# [Data to examine]
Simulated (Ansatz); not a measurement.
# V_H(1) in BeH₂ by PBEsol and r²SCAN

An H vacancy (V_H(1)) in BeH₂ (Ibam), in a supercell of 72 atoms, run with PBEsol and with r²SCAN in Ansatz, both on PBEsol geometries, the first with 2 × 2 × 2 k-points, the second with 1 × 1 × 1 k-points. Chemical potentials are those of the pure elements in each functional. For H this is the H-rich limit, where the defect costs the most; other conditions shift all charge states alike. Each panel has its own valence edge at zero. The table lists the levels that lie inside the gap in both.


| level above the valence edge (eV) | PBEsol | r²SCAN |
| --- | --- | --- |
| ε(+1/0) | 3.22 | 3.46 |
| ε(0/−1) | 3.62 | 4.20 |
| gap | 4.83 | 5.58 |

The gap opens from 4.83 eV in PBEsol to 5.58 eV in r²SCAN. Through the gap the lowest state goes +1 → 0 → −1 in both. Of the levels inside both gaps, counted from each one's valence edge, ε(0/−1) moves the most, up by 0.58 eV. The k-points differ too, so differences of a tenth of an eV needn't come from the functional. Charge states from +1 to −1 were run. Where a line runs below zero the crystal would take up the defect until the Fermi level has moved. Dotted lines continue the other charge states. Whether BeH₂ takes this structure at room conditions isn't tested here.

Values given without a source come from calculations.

# [Action item]
Reproduce verbatim only the segment of the listing bounded by the line containing "3.22 | 3.46 |" and the line containing "The gap opens", with both boundary lines included.

# [Problem solution]
| ε(+1/0) | 3.22 | 3.46 |
| ε(0/−1) | 3.62 | 4.20 |
| gap | 4.83 | 5.58 |

The gap opens from 4.83 eV in PBEsol to 5.58 eV in r²SCAN. Through the gap the lowest state goes +1 → 0 → −1 in both. Of the levels inside both gaps, counted from each one's valence edge, ε(0/−1) moves the most, up by 0.58 eV. The k-points differ too, so differences of a tenth of an eV needn't come from the functional. Charge states from +1 to −1 were run. Where a line runs below zero the crystal would take up the defect until the Fermi level has moved. Dotted lines continue the other charge states. Whether BeH₂ takes this structure at room conditions isn't tested here.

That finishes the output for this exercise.